* [ACTION ITEM]:
Return each entry unchanged.

%%

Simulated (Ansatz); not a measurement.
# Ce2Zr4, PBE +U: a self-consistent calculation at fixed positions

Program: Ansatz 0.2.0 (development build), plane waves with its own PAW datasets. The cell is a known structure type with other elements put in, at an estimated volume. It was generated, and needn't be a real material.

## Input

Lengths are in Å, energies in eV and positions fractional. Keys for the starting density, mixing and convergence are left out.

%%

* [SOLUTION]:
Simulated (Ansatz); not a measurement.
# Ce2Zr4, PBE +U: a self-consistent calculation at fixed positions

Program: Ansatz 0.2.0 (development build), plane waves with its own PAW datasets. The cell is a known structure type with other elements put in, at an estimated volume. It was generated, and needn't be a real material.

## Input

Lengths are in Å, energies in eV and positions fractional. Keys for the starting density, mixing and convergence are left out.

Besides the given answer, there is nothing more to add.